+===+

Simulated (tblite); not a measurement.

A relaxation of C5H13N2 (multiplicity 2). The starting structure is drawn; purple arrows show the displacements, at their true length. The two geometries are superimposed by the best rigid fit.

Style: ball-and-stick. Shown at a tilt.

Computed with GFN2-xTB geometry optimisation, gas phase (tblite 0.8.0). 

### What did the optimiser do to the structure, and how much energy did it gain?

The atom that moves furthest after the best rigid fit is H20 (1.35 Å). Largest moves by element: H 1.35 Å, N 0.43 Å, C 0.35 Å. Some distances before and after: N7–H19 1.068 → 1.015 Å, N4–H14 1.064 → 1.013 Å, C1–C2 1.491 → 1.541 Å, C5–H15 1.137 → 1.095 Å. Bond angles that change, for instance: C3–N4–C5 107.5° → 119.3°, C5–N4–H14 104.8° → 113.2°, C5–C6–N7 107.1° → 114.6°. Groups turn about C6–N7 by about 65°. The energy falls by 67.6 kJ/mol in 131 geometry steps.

+===+

*Activity*. Word for word, transcribe all of the material.

*Your solution*.
Simulated (tblite); not a measurement.

A relaxation of C5H13N2 (multiplicity 2). The starting structure is drawn; purple arrows show the displacements, at their true length. The two geometries are superimposed by the best rigid fit.

Style: ball-and-stick. Shown at a tilt.

Computed with GFN2-xTB geometry optimisation, gas phase (tblite 0.8.0). 

### What did the optimiser do to the structure, and how much energy did it gain?

The atom that moves furthest after the best rigid fit is H20 (1.35 Å). Largest moves by element: H 1.35 Å, N 0.43 Å, C 0.35 Å. Some distances before and after: N7–H19 1.068 → 1.015 Å, N4–H14 1.064 → 1.013 Å, C1–C2 1.491 → 1.541 Å, C5–H15 1.137 → 1.095 Å. Bond angles that change, for instance: C3–N4–C5 107.5° → 119.3°, C5–N4–H14 104.8° → 113.2°, C5–C6–N7 107.1° → 114.6°. Groups turn about C6–N7 by about 65°. The energy falls by 67.6 kJ/mol in 131 geometry steps.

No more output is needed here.